▸ **WORK ORDER**: A word-for-word transcription of the listing is all that is needed.

[INFORMATION SHOWN Boundary: Start]

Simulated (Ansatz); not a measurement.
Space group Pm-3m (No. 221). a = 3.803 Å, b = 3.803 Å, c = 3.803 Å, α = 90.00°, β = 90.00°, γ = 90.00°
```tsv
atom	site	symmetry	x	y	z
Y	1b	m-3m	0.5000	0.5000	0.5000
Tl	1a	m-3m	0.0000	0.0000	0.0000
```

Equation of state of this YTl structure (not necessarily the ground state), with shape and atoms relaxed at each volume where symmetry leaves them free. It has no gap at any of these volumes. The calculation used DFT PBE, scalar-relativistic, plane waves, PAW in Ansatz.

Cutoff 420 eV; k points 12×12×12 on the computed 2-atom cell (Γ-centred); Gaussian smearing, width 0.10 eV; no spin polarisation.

[INFORMATION SHOWN Boundary: End]

▸ **YOUR SOLUTION**:
Simulated (Ansatz); not a measurement.
Space group Pm-3m (No. 221). a = 3.803 Å, b = 3.803 Å, c = 3.803 Å, α = 90.00°, β = 90.00°, γ = 90.00°
```tsv
atom	site	symmetry	x	y	z
Y	1b	m-3m	0.5000	0.5000	0.5000
Tl	1a	m-3m	0.0000	0.0000	0.0000
```

Equation of state of this YTl structure (not necessarily the ground state), with shape and atoms relaxed at each volume where symmetry leaves them free. It has no gap at any of these volumes. The calculation used DFT PBE, scalar-relativistic, plane waves, PAW in Ansatz.

Cutoff 420 eV; k points 12×12×12 on the computed 2-atom cell (Γ-centred); Gaussian smearing, width 0.10 eV; no spin polarisation.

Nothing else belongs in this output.